STUDY MATERIAL:
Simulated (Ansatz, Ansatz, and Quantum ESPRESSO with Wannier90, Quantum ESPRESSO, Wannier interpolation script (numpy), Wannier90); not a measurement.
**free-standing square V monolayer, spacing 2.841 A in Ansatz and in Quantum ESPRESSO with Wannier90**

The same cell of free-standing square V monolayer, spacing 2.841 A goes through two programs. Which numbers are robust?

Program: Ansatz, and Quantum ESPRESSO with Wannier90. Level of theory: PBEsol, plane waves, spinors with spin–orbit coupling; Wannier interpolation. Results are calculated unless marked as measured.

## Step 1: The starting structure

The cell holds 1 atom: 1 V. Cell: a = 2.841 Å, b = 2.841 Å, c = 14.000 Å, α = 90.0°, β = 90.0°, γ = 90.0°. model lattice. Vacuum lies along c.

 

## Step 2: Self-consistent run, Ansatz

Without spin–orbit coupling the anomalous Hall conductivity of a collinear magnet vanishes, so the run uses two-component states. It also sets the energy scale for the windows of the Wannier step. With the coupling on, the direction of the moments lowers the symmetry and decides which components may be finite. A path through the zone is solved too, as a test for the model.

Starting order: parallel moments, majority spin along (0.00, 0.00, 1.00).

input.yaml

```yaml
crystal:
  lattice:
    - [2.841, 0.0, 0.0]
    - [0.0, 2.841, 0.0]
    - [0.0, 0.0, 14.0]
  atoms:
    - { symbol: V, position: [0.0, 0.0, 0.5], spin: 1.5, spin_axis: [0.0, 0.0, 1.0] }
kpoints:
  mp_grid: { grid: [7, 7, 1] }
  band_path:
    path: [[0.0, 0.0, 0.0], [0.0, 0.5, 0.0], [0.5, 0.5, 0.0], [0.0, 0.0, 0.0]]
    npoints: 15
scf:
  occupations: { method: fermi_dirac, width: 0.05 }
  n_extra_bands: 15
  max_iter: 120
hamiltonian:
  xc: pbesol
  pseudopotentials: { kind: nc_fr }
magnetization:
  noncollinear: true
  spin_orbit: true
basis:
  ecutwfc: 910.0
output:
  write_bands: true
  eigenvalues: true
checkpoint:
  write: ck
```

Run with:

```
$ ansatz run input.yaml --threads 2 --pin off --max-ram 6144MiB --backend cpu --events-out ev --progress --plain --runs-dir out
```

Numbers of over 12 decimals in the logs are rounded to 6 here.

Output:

ASSIGNED TASK: Set down exactly the lines from the start of the records to the line with "The same cell". Include that line, and add nothing more.

YOUR SOLUTION:
Simulated (Ansatz, Ansatz, and Quantum ESPRESSO with Wannier90, Quantum ESPRESSO, Wannier interpolation script (numpy), Wannier90); not a measurement.
**free-standing square V monolayer, spacing 2.841 A in Ansatz and in Quantum ESPRESSO with Wannier90**

The same cell of free-standing square V monolayer, spacing 2.841 A goes through two programs. Which numbers are robust?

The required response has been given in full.